• **Work task**:
Your reply should consist of the listing, copied exactly.

• **Excerpted data**:
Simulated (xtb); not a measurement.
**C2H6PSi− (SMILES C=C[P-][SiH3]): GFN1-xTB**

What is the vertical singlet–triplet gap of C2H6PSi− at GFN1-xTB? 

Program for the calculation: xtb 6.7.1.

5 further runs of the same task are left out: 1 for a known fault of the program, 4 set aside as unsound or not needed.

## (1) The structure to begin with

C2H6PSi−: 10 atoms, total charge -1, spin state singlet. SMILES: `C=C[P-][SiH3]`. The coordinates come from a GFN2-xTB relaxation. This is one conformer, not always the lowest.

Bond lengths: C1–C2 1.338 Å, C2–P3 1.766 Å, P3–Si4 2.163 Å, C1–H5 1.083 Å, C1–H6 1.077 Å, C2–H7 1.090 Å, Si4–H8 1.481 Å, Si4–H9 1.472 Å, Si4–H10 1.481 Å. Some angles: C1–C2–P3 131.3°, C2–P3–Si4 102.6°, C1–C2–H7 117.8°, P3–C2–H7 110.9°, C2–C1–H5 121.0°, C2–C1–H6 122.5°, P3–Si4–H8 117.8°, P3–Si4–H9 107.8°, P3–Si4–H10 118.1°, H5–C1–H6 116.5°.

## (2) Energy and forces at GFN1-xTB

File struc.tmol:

• **Task result**:
Simulated (xtb); not a measurement.
**C2H6PSi− (SMILES C=C[P-][SiH3]): GFN1-xTB**

What is the vertical singlet–triplet gap of C2H6PSi− at GFN1-xTB? 

Program for the calculation: xtb 6.7.1.

5 further runs of the same task are left out: 1 for a known fault of the program, 4 set aside as unsound or not needed.

## (1) The structure to begin with

C2H6PSi−: 10 atoms, total charge -1, spin state singlet. SMILES: `C=C[P-][SiH3]`. The coordinates come from a GFN2-xTB relaxation. This is one conformer, not always the lowest.

Bond lengths: C1–C2 1.338 Å, C2–P3 1.766 Å, P3–Si4 2.163 Å, C1–H5 1.083 Å, C1–H6 1.077 Å, C2–H7 1.090 Å, Si4–H8 1.481 Å, Si4–H9 1.472 Å, Si4–H10 1.481 Å. Some angles: C1–C2–P3 131.3°, C2–P3–Si4 102.6°, C1–C2–H7 117.8°, P3–C2–H7 110.9°, C2–C1–H5 121.0°, C2–C1–H6 122.5°, P3–Si4–H8 117.8°, P3–Si4–H9 107.8°, P3–Si4–H10 118.1°, H5–C1–H6 116.5°.

## (2) Energy and forces at GFN1-xTB

File struc.tmol:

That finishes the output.